+++ Dataset records
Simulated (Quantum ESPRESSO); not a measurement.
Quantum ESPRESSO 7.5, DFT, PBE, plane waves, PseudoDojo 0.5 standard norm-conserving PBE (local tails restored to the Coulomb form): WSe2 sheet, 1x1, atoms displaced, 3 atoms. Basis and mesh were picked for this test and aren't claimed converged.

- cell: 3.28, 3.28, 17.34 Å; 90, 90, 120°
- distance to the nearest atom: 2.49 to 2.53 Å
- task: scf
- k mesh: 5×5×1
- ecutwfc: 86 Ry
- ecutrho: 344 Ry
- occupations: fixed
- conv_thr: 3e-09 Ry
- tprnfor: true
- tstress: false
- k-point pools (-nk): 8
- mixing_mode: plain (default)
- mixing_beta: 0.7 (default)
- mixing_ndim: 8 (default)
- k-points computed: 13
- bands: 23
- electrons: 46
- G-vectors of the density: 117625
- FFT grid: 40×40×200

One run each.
++++++

▸ **Activity**
Would it be possible to reproduce all the entries exactly as they appear above?

▸ **Task output**
Simulated (Quantum ESPRESSO); not a measurement.
Quantum ESPRESSO 7.5, DFT, PBE, plane waves, PseudoDojo 0.5 standard norm-conserving PBE (local tails restored to the Coulomb form): WSe2 sheet, 1x1, atoms displaced, 3 atoms. Basis and mesh were picked for this test and aren't claimed converged.

- cell: 3.28, 3.28, 17.34 Å; 90, 90, 120°
- distance to the nearest atom: 2.49 to 2.53 Å
- task: scf
- k mesh: 5×5×1
- ecutwfc: 86 Ry
- ecutrho: 344 Ry
- occupations: fixed
- conv_thr: 3e-09 Ry
- tprnfor: true
- tstress: false
- k-point pools (-nk): 8
- mixing_mode: plain (default)
- mixing_beta: 0.7 (default)
- mixing_ndim: 8 (default)
- k-points computed: 13
- bands: 23
- electrons: 46
- G-vectors of the density: 117625
- FFT grid: 40×40×200

One run each.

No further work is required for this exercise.